........

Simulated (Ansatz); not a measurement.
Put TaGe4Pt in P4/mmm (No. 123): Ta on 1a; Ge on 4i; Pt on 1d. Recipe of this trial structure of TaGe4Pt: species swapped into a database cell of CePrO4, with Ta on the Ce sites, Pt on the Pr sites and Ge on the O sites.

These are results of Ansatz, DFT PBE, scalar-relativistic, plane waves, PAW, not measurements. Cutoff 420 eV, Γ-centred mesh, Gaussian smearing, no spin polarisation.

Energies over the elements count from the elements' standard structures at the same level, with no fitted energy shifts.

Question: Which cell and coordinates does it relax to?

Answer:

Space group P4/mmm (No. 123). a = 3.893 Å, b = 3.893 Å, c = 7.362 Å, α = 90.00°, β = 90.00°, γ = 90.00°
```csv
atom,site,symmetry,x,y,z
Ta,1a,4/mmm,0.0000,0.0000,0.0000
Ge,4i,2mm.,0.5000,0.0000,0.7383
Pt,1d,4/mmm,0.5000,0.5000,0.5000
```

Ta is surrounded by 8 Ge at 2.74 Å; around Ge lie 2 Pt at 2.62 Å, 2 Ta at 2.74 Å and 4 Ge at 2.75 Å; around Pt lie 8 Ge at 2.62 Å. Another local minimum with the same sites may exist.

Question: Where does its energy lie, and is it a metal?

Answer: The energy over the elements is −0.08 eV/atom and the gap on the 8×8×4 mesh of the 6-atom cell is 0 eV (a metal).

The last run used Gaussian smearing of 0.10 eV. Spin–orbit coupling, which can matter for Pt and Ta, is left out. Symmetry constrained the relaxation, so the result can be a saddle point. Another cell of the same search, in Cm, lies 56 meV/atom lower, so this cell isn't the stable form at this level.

........

The required answer is the exact run of lines above starting at the line with "Put TaGe4Pt in" and ending at the line with "Energies over the", with both ends present.

SOLUTION:
Put TaGe4Pt in P4/mmm (No. 123): Ta on 1a; Ge on 4i; Pt on 1d. Recipe of this trial structure of TaGe4Pt: species swapped into a database cell of CePrO4, with Ta on the Ce sites, Pt on the Pr sites and Ge on the O sites.

These are results of Ansatz, DFT PBE, scalar-relativistic, plane waves, PAW, not measurements. Cutoff 420 eV, Γ-centred mesh, Gaussian smearing, no spin polarisation.

Energies over the elements count from the elements' standard structures at the same level, with no fitted energy shifts.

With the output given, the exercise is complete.